Brief:
Exactly the lines from the beginning of the material to the line with "How far do the" are to be repeated, both ends included.

★ ★ ★ ★

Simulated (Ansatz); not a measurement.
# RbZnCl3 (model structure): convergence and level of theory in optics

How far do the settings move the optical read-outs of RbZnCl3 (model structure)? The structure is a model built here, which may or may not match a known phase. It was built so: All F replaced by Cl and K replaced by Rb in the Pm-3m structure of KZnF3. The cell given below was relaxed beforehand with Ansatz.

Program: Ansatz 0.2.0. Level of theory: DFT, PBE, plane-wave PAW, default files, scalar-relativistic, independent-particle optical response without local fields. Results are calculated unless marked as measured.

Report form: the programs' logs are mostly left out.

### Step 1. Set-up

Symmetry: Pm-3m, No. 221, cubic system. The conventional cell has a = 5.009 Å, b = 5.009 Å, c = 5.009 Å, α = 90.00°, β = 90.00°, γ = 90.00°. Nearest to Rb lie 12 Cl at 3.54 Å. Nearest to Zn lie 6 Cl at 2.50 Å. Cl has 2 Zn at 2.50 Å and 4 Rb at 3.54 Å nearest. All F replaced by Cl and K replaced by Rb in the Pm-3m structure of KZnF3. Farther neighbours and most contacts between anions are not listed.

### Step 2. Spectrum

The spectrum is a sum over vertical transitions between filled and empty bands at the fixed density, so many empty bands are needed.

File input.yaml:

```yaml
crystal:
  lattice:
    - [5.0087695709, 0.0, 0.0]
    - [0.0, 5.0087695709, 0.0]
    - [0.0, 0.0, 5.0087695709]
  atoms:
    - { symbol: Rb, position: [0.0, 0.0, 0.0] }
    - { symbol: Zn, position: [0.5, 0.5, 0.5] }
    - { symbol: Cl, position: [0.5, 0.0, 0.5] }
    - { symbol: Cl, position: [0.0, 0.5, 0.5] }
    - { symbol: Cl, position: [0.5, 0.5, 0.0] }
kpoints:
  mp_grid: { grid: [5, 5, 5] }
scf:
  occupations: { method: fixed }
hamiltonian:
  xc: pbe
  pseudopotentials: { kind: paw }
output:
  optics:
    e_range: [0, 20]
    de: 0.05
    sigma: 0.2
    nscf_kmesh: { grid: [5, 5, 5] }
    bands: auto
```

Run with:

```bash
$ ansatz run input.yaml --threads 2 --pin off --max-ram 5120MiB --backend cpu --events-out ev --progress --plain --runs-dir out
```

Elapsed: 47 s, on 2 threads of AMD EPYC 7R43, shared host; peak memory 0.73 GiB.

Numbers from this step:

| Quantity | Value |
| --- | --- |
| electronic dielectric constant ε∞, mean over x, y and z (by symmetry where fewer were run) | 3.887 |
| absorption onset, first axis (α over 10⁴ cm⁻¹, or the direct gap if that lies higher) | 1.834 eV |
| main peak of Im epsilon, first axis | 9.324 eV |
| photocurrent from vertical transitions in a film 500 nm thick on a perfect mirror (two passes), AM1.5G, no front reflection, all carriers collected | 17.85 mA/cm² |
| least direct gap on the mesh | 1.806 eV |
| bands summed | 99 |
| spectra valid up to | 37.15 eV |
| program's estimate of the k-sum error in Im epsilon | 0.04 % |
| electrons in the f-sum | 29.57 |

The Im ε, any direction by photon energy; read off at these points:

★ ★ ★ ★

Response:
Simulated (Ansatz); not a measurement.
# RbZnCl3 (model structure): convergence and level of theory in optics

How far do the settings move the optical read-outs of RbZnCl3 (model structure)? The structure is a model built here, which may or may not match a known phase. It was built so: All F replaced by Cl and K replaced by Rb in the Pm-3m structure of KZnF3. The cell given below was relaxed beforehand with Ansatz.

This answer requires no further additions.